Requirement:
From the first line of the records through the line containing "Fig. 1: The", retype every line exactly and nothing else.

Entries provided:
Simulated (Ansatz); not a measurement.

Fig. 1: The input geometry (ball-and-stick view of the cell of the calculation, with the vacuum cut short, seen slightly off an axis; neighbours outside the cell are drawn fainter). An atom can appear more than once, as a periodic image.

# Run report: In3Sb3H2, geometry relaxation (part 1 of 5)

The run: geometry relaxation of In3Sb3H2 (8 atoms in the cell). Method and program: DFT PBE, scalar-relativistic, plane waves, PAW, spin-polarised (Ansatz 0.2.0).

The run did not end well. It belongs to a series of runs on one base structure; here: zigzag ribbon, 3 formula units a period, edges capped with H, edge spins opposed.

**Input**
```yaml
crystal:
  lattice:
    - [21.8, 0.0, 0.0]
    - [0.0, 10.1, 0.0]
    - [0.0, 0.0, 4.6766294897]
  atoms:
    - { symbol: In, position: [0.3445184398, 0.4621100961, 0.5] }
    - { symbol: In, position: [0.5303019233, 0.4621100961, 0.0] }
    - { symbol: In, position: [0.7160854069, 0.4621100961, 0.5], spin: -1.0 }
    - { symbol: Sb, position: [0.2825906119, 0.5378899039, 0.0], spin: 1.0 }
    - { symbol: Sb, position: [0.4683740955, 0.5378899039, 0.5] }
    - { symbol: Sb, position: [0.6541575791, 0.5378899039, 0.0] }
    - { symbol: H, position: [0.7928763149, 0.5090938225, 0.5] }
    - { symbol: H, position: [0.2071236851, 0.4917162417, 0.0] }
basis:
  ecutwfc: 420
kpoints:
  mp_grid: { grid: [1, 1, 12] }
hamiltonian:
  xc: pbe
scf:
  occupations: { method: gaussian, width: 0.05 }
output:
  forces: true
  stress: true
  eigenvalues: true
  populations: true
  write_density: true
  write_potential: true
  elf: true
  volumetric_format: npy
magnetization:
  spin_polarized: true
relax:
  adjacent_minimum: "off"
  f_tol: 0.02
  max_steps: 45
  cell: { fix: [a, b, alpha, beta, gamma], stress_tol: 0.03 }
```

Reply:
Simulated (Ansatz); not a measurement.

Fig. 1: The input geometry (ball-and-stick view of the cell of the calculation, with the vacuum cut short, seen slightly off an axis; neighbours outside the cell are drawn fainter). An atom can appear more than once, as a periodic image.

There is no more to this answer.